**Record set:**
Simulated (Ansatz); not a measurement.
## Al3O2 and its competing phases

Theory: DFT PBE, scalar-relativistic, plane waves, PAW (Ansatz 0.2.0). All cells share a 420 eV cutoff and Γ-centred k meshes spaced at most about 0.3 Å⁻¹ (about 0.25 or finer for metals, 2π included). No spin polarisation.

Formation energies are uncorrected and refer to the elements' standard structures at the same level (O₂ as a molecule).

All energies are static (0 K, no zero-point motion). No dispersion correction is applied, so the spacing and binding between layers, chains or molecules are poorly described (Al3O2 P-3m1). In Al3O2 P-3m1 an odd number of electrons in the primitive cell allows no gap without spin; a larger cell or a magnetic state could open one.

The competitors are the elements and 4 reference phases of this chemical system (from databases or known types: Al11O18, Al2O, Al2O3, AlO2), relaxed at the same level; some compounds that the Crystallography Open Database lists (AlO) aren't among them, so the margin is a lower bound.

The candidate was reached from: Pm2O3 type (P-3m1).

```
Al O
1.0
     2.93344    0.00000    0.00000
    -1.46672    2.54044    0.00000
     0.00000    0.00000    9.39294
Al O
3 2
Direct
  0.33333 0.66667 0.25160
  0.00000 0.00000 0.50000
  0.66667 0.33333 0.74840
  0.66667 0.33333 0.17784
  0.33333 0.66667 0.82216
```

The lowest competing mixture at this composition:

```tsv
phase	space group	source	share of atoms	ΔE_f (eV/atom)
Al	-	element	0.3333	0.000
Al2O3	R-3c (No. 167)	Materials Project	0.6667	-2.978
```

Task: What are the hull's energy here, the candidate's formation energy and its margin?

**Assignment:** The reply should hold only the lines from the top of the records through the line that has "The candidate was", each one exact.

**Expected answer:**
Simulated (Ansatz); not a measurement.
## Al3O2 and its competing phases

Theory: DFT PBE, scalar-relativistic, plane waves, PAW (Ansatz 0.2.0). All cells share a 420 eV cutoff and Γ-centred k meshes spaced at most about 0.3 Å⁻¹ (about 0.25 or finer for metals, 2π included). No spin polarisation.

Formation energies are uncorrected and refer to the elements' standard structures at the same level (O₂ as a molecule).

All energies are static (0 K, no zero-point motion). No dispersion correction is applied, so the spacing and binding between layers, chains or molecules are poorly described (Al3O2 P-3m1). In Al3O2 P-3m1 an odd number of electrons in the primitive cell allows no gap without spin; a larger cell or a magnetic state could open one.

The competitors are the elements and 4 reference phases of this chemical system (from databases or known types: Al11O18, Al2O, Al2O3, AlO2), relaxed at the same level; some compounds that the Crystallography Open Database lists (AlO) aren't among them, so the margin is a lower bound.

The candidate was reached from: Pm2O3 type (P-3m1).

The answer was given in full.